Every line of the material below needs to be written out exactly, please.

-----
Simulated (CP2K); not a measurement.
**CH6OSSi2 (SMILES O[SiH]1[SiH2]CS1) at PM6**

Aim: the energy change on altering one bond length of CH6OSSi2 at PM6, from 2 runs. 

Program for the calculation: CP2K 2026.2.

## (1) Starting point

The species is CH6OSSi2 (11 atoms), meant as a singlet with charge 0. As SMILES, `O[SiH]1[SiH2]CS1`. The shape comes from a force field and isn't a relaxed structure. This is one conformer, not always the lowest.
-----

SOLUTION:
Simulated (CP2K); not a measurement.
**CH6OSSi2 (SMILES O[SiH]1[SiH2]CS1) at PM6**

Aim: the energy change on altering one bond length of CH6OSSi2 at PM6, from 2 runs. 

Program for the calculation: CP2K 2026.2.

## (1) Starting point

The species is CH6OSSi2 (11 atoms), meant as a singlet with charge 0. As SMILES, `O[SiH]1[SiH2]CS1`. The shape comes from a force field and isn't a relaxed structure. This is one conformer, not always the lowest.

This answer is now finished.